▶ **SUPPLIED DATA**
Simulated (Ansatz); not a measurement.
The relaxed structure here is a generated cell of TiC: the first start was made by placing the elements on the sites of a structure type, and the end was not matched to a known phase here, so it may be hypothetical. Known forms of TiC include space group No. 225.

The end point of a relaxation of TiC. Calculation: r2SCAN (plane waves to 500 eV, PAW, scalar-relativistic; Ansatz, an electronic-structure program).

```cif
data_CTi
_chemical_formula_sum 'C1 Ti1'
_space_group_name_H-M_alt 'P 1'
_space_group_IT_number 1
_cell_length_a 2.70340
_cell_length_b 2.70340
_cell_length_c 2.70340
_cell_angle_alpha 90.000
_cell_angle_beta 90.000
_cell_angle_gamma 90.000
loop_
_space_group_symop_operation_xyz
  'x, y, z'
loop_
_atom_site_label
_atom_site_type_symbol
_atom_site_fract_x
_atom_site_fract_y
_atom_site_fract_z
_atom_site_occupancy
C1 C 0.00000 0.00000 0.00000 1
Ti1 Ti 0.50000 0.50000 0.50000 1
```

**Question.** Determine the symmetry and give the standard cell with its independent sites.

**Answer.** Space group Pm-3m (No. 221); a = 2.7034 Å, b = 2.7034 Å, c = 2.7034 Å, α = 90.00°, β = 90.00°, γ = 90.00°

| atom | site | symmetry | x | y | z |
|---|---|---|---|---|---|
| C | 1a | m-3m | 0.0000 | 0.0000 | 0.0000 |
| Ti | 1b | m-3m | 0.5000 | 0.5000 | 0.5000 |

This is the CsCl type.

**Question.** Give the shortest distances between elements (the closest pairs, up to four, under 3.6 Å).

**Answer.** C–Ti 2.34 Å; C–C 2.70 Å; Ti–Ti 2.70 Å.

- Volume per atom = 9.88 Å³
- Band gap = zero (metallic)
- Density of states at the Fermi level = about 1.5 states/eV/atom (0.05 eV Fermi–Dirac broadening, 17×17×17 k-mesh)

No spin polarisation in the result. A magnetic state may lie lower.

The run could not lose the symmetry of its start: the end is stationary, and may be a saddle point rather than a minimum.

▶ **REQUIRED ACTION**
Taking the material above, extract exactly and only the lines from the line with "This is the CsCl type." to the line with "No spin polarisation", inclusive of both.

▶ **EXERCISE RESPONSE**
This is the CsCl type.

**Question.** Give the shortest distances between elements (the closest pairs, up to four, under 3.6 Å).

**Answer.** C–Ti 2.34 Å; C–C 2.70 Å; Ti–Ti 2.70 Å.

- Volume per atom = 9.88 Å³
- Band gap = zero (metallic)
- Density of states at the Fermi level = about 1.5 states/eV/atom (0.05 eV Fermi–Dirac broadening, 17×17×17 k-mesh)

No spin polarisation in the result. A magnetic state may lie lower.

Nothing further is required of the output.